» WORK TASK:
Please reproduce every record, keeping each one exactly as written.

-------- RECORDED DATA --------

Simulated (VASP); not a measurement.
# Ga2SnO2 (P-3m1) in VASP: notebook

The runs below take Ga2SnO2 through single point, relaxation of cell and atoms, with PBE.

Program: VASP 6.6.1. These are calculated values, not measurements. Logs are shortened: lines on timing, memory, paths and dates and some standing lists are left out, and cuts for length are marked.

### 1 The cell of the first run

--------

» ANSWER SPACE:
Simulated (VASP); not a measurement.
# Ga2SnO2 (P-3m1) in VASP: notebook

The runs below take Ga2SnO2 through single point, relaxation of cell and atoms, with PBE.

Program: VASP 6.6.1. These are calculated values, not measurements. Logs are shortened: lines on timing, memory, paths and dates and some standing lists are left out, and cuts for length are marked.

### 1 The cell of the first run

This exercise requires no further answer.